● Action item
Please write out the listing beneath this sentence exactly, from its first line to the line with "All numbers below", and stop there.

(Beginning of Information given)

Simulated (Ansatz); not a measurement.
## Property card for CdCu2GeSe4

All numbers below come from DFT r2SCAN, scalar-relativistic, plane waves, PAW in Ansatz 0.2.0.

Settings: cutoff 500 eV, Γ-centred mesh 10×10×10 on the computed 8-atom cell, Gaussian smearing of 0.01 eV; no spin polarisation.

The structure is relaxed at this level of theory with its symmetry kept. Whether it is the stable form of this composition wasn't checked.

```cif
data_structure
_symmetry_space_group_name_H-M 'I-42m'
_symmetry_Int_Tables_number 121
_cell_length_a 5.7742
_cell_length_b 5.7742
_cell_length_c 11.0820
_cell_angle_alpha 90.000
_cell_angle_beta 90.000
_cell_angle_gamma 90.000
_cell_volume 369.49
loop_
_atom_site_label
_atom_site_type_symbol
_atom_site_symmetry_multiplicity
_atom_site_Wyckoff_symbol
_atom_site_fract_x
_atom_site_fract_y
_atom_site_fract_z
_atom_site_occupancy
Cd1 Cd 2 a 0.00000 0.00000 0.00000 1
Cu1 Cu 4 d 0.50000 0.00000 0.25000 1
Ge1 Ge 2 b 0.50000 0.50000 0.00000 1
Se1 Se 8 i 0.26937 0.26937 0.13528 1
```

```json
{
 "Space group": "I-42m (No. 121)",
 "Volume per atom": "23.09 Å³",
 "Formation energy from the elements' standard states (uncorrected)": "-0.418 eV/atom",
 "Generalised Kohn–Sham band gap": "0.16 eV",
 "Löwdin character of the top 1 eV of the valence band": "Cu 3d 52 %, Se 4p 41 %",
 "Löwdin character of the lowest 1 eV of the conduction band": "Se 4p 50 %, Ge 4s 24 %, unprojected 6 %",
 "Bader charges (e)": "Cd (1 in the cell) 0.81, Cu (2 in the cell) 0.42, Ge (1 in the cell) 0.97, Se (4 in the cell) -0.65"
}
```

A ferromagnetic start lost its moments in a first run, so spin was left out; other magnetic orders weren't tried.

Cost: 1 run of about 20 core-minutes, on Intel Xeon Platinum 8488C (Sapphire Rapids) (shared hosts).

(End of Information given)

● Answer section
Simulated (Ansatz); not a measurement.
## Property card for CdCu2GeSe4

All numbers below come from DFT r2SCAN, scalar-relativistic, plane waves, PAW in Ansatz 0.2.0.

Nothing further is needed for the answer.